- **Material shown**:
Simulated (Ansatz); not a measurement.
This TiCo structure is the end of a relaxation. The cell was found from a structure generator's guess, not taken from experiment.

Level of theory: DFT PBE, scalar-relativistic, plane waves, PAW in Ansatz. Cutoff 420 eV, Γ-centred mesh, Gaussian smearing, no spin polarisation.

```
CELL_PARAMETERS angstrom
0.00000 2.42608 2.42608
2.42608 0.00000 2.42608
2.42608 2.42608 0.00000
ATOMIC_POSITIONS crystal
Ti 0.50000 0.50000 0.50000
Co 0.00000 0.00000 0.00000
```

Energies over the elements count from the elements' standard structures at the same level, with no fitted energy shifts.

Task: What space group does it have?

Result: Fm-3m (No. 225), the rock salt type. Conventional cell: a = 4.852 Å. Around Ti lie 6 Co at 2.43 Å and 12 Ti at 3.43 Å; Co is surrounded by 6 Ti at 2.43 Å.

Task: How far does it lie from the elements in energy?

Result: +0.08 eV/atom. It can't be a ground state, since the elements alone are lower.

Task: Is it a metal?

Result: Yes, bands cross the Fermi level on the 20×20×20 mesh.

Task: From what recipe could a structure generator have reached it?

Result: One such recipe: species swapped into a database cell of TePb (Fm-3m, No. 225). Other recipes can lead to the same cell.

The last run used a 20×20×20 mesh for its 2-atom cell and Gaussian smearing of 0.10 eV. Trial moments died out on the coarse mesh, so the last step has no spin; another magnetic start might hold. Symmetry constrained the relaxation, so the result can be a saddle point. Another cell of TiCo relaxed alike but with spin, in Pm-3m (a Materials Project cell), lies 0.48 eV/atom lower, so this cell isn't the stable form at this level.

- **Work task**:
After locating the line that contains "Task: How far", please copy exactly every line from the start of the records through it, and nothing else.

- **Expected answer**:
Simulated (Ansatz); not a measurement.
This TiCo structure is the end of a relaxation. The cell was found from a structure generator's guess, not taken from experiment.

Level of theory: DFT PBE, scalar-relativistic, plane waves, PAW in Ansatz. Cutoff 420 eV, Γ-centred mesh, Gaussian smearing, no spin polarisation.

```
CELL_PARAMETERS angstrom
0.00000 2.42608 2.42608
2.42608 0.00000 2.42608
2.42608 2.42608 0.00000
ATOMIC_POSITIONS crystal
Ti 0.50000 0.50000 0.50000
Co 0.00000 0.00000 0.00000
```

Energies over the elements count from the elements' standard structures at the same level, with no fitted energy shifts.

Task: What space group does it have?

Result: Fm-3m (No. 225), the rock salt type. Conventional cell: a = 4.852 Å. Around Ti lie 6 Co at 2.43 Å and 12 Ti at 3.43 Å; Co is surrounded by 6 Ti at 2.43 Å.

Task: How far does it lie from the elements in energy?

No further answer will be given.